» Exercise
Repeat every entry exactly. Leave nothing out.

====== Record set

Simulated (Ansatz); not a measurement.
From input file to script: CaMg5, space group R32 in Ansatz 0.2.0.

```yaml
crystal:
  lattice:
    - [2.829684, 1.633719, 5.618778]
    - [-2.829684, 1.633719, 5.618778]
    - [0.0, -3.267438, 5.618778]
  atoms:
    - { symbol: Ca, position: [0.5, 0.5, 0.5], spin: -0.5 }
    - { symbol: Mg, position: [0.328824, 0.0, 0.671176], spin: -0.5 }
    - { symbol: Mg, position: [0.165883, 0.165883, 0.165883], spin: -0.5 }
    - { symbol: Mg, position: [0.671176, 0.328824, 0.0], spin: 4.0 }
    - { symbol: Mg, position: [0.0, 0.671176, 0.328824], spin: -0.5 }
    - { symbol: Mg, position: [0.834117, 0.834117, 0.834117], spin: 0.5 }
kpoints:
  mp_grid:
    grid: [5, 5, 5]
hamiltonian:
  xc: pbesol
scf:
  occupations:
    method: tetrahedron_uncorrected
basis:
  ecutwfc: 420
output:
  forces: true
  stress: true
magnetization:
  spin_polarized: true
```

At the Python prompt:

============

» Answer section
Simulated (Ansatz); not a measurement.
From input file to script: CaMg5, space group R32 in Ansatz 0.2.0.

```yaml
crystal:
  lattice:
    - [2.829684, 1.633719, 5.618778]
    - [-2.829684, 1.633719, 5.618778]
    - [0.0, -3.267438, 5.618778]
  atoms:
    - { symbol: Ca, position: [0.5, 0.5, 0.5], spin: -0.5 }
    - { symbol: Mg, position: [0.328824, 0.0, 0.671176], spin: -0.5 }
    - { symbol: Mg, position: [0.165883, 0.165883, 0.165883], spin: -0.5 }
    - { symbol: Mg, position: [0.671176, 0.328824, 0.0], spin: 4.0 }
    - { symbol: Mg, position: [0.0, 0.671176, 0.328824], spin: -0.5 }
    - { symbol: Mg, position: [0.834117, 0.834117, 0.834117], spin: 0.5 }
kpoints:
  mp_grid:
    grid: [5, 5, 5]
hamiltonian:
  xc: pbesol
scf:
  occupations:
    method: tetrahedron_uncorrected
basis:
  ecutwfc: 420
output:
  forces: true
  stress: true
magnetization:
  spin_polarized: true
```

At the Python prompt:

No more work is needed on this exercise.